_DATA FOR ANALYSIS_:
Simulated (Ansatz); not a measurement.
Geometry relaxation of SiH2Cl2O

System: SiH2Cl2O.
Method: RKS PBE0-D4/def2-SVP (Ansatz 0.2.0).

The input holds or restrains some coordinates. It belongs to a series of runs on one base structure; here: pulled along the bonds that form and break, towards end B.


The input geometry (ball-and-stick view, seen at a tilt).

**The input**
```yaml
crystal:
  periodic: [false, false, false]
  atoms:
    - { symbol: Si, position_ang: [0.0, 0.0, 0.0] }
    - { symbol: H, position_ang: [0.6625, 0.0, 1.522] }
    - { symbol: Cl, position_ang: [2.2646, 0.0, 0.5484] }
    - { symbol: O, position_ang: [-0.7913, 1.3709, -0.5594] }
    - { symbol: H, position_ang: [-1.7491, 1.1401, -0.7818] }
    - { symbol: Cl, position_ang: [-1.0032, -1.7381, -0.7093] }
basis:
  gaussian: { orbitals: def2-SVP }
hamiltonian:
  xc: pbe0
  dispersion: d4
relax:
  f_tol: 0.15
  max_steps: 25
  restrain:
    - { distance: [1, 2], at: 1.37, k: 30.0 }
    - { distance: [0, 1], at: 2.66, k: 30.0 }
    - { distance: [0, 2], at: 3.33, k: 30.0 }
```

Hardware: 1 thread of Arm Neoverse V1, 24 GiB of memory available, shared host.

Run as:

_TASK ITEM_: Copy only this part of the entries above: the line with "Method: RKS PBE0-D4/def2-SVP (Ansatz 0.2.0).", the line with "Hardware: 1 thread", and the lines between, all exactly as written.

_TASK ANSWER_:
Method: RKS PBE0-D4/def2-SVP (Ansatz 0.2.0).

The input holds or restrains some coordinates. It belongs to a series of runs on one base structure; here: pulled along the bonds that form and break, towards end B.


The input geometry (ball-and-stick view, seen at a tilt).

**The input**
```yaml
crystal:
  periodic: [false, false, false]
  atoms:
    - { symbol: Si, position_ang: [0.0, 0.0, 0.0] }
    - { symbol: H, position_ang: [0.6625, 0.0, 1.522] }
    - { symbol: Cl, position_ang: [2.2646, 0.0, 0.5484] }
    - { symbol: O, position_ang: [-0.7913, 1.3709, -0.5594] }
    - { symbol: H, position_ang: [-1.7491, 1.1401, -0.7818] }
    - { symbol: Cl, position_ang: [-1.0032, -1.7381, -0.7093] }
basis:
  gaussian: { orbitals: def2-SVP }
hamiltonian:
  xc: pbe0
  dispersion: d4
relax:
  f_tol: 0.15
  max_steps: 25
  restrain:
    - { distance: [1, 2], at: 1.37, k: 30.0 }
    - { distance: [0, 1], at: 2.66, k: 30.0 }
    - { distance: [0, 2], at: 3.33, k: 30.0 }
```

Hardware: 1 thread of Arm Neoverse V1, 24 GiB of memory available, shared host.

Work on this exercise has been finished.